**Task item**
Begin with the first line of the entries below and reproduce each line exactly, ending with the line that holds "231.0 | 1 | A1 | 0 |".

BEGIN
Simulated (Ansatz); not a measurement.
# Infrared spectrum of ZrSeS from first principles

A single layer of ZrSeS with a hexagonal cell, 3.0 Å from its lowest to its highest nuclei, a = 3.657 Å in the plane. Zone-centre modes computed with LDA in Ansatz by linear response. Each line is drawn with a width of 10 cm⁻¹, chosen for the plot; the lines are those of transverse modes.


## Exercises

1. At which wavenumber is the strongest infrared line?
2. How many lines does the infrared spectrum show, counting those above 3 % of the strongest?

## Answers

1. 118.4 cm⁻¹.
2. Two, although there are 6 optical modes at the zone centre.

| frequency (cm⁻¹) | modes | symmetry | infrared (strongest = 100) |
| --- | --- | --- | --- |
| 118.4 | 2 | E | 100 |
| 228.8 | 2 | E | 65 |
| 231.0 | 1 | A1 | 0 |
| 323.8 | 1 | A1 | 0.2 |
END

**Problem solution**
Simulated (Ansatz); not a measurement.
# Infrared spectrum of ZrSeS from first principles

A single layer of ZrSeS with a hexagonal cell, 3.0 Å from its lowest to its highest nuclei, a = 3.657 Å in the plane. Zone-centre modes computed with LDA in Ansatz by linear response. Each line is drawn with a width of 10 cm⁻¹, chosen for the plot; the lines are those of transverse modes.


## Exercises

1. At which wavenumber is the strongest infrared line?
2. How many lines does the infrared spectrum show, counting those above 3 % of the strongest?

## Answers

1. 118.4 cm⁻¹.
2. Two, although there are 6 optical modes at the zone centre.

| frequency (cm⁻¹) | modes | symmetry | infrared (strongest = 100) |
| --- | --- | --- | --- |
| 118.4 | 2 | E | 100 |
| 228.8 | 2 | E | 65 |
| 231.0 | 1 | A1 | 0 |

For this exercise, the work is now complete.